• [Assigned task] Beginning with the opening line, set down each line of the material below exactly, stopping once the line with "## (1) Geometry" is done.

• [Given entries]
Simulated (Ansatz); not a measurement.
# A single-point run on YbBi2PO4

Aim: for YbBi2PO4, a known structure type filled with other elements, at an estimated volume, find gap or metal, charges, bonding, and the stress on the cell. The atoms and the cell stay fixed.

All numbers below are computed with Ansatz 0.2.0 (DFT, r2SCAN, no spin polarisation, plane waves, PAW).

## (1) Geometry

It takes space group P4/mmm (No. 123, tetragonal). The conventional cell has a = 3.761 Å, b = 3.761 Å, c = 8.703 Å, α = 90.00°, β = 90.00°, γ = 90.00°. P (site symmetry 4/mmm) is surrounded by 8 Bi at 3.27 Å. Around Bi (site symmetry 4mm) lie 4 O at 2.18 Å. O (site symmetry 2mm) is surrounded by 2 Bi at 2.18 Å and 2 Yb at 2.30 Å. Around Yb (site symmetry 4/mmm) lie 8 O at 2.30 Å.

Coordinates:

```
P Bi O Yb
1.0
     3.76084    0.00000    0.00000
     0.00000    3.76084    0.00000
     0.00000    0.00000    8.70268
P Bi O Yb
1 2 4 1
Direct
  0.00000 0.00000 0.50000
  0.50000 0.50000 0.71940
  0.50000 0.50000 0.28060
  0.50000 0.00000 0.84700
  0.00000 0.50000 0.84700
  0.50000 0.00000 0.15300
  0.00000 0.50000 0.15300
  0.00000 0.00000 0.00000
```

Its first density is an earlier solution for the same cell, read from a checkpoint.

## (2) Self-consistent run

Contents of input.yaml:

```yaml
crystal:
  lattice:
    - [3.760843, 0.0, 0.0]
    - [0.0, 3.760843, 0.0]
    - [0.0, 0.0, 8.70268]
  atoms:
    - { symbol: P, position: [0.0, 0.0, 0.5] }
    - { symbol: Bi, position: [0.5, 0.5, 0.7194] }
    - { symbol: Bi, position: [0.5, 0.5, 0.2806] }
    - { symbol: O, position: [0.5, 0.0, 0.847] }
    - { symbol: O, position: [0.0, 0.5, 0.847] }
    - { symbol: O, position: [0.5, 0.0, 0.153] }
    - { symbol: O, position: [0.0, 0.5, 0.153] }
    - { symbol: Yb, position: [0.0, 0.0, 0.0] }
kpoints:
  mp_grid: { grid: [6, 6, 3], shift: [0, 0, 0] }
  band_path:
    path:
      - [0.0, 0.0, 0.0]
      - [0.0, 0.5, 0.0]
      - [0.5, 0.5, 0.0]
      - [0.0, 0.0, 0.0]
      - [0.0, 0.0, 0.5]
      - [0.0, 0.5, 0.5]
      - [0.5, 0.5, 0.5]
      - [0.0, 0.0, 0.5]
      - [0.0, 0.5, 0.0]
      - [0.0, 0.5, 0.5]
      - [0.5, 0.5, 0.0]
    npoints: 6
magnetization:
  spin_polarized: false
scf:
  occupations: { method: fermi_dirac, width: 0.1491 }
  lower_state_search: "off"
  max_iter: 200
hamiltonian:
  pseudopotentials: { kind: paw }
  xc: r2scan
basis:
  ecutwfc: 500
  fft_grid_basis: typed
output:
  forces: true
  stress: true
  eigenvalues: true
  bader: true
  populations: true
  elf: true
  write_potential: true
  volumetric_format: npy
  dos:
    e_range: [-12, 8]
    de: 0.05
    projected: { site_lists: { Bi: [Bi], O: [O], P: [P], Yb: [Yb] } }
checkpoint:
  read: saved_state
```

• [Written solution]
Simulated (Ansatz); not a measurement.
# A single-point run on YbBi2PO4

Aim: for YbBi2PO4, a known structure type filled with other elements, at an estimated volume, find gap or metal, charges, bonding, and the stress on the cell. The atoms and the cell stay fixed.

All numbers below are computed with Ansatz 0.2.0 (DFT, r2SCAN, no spin polarisation, plane waves, PAW).

## (1) Geometry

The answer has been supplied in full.